Write out the entries below exactly, from the first line to the one with "All values are", both ends included.

[Start of section]

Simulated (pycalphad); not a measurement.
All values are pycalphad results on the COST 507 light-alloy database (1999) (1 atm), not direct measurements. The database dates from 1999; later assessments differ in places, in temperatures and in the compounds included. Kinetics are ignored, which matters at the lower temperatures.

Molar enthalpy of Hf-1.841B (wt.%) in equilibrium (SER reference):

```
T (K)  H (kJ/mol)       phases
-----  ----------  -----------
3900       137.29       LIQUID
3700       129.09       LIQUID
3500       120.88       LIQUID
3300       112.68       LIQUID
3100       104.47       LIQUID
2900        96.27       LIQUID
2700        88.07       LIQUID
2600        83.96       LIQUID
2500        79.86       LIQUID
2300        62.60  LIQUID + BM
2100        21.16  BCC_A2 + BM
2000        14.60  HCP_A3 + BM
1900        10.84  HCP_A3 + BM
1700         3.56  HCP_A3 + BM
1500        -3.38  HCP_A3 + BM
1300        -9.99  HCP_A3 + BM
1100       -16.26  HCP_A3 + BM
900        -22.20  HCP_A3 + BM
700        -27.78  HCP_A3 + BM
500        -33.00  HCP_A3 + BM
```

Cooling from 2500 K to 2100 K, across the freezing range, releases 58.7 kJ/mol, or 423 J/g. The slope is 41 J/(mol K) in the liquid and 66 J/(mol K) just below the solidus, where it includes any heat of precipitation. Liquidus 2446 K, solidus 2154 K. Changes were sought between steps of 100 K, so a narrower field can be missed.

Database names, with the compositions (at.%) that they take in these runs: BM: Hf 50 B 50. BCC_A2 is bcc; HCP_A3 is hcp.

[End of section]

▶ ANSWER SECTION:
Simulated (pycalphad); not a measurement.
All values are pycalphad results on the COST 507 light-alloy database (1999) (1 atm), not direct measurements. The database dates from 1999; later assessments differ in places, in temperatures and in the compounds included. Kinetics are ignored, which matters at the lower temperatures.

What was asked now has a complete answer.